START Information given
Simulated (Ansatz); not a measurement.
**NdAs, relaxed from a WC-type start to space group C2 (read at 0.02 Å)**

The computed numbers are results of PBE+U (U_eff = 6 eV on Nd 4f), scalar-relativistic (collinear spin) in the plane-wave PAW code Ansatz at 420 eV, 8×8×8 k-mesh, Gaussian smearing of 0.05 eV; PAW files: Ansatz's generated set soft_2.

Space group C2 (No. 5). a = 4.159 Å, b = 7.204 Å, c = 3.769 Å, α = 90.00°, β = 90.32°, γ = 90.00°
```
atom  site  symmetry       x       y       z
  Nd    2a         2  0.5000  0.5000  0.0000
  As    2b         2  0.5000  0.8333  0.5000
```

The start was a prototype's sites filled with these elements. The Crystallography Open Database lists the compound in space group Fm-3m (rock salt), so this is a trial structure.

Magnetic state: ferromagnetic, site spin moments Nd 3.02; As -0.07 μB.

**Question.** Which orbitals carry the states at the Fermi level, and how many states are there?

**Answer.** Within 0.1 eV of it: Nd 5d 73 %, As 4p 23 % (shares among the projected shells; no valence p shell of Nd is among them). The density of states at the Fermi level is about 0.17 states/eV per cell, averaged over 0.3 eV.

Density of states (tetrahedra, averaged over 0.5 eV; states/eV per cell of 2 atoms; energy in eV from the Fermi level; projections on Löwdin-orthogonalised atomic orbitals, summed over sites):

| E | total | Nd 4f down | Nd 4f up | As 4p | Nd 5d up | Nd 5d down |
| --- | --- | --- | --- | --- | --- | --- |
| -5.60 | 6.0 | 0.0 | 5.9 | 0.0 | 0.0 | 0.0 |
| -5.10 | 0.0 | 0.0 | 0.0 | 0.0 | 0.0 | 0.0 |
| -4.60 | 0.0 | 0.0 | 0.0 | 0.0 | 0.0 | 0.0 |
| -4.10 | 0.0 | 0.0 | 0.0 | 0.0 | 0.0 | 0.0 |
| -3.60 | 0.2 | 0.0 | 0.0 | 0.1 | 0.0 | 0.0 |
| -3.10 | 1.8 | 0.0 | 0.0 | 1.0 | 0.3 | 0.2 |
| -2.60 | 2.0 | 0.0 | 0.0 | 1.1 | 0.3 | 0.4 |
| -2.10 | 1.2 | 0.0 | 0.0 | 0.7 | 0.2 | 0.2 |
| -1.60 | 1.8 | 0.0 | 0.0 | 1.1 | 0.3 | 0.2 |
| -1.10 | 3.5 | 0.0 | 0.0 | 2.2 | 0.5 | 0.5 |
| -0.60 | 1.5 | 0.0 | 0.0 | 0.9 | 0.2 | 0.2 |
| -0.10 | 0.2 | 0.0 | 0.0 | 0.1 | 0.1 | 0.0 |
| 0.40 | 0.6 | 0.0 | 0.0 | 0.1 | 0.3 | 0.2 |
END Information given

● Required action:
Once the line containing "states are there?" has been retyped, stop. Begin at the first line of the material and reproduce every line up to it exactly.

● Your solution:
Simulated (Ansatz); not a measurement.
**NdAs, relaxed from a WC-type start to space group C2 (read at 0.02 Å)**

The computed numbers are results of PBE+U (U_eff = 6 eV on Nd 4f), scalar-relativistic (collinear spin) in the plane-wave PAW code Ansatz at 420 eV, 8×8×8 k-mesh, Gaussian smearing of 0.05 eV; PAW files: Ansatz's generated set soft_2.

Space group C2 (No. 5). a = 4.159 Å, b = 7.204 Å, c = 3.769 Å, α = 90.00°, β = 90.32°, γ = 90.00°
```
atom  site  symmetry       x       y       z
  Nd    2a         2  0.5000  0.5000  0.0000
  As    2b         2  0.5000  0.8333  0.5000
```

The start was a prototype's sites filled with these elements. The Crystallography Open Database lists the compound in space group Fm-3m (rock salt), so this is a trial structure.

Magnetic state: ferromagnetic, site spin moments Nd 3.02; As -0.07 μB.

**Question.** Which orbitals carry the states at the Fermi level, and how many states are there?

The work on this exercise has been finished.